◆ Listed records:
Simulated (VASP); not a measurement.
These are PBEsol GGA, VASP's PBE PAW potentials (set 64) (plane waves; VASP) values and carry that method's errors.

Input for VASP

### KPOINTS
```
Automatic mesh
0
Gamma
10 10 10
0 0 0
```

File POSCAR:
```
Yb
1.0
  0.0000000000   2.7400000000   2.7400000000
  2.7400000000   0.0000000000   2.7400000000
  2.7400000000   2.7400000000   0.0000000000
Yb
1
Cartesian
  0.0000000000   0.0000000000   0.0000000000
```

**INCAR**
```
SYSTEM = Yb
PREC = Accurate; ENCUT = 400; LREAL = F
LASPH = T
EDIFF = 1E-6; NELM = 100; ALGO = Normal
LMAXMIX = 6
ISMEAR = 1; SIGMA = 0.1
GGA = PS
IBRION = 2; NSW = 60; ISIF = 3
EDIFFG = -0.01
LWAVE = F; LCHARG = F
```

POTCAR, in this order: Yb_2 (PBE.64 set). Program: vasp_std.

◆ Brief:
Retype all the material exactly as shown.

◆ Problem solution:
Simulated (VASP); not a measurement.
These are PBEsol GGA, VASP's PBE PAW potentials (set 64) (plane waves; VASP) values and carry that method's errors.

Input for VASP

### KPOINTS
```
Automatic mesh
0
Gamma
10 10 10
0 0 0
```

File POSCAR:
```
Yb
1.0
  0.0000000000   2.7400000000   2.7400000000
  2.7400000000   0.0000000000   2.7400000000
  2.7400000000   2.7400000000   0.0000000000
Yb
1
Cartesian
  0.0000000000   0.0000000000   0.0000000000
```

**INCAR**
```
SYSTEM = Yb
PREC = Accurate; ENCUT = 400; LREAL = F
LASPH = T
EDIFF = 1E-6; NELM = 100; ALGO = Normal
LMAXMIX = 6
ISMEAR = 1; SIGMA = 0.1
GGA = PS
IBRION = 2; NSW = 60; ISIF = 3
EDIFFG = -0.01
LWAVE = F; LCHARG = F
```

POTCAR, in this order: Yb_2 (PBE.64 set). Program: vasp_std.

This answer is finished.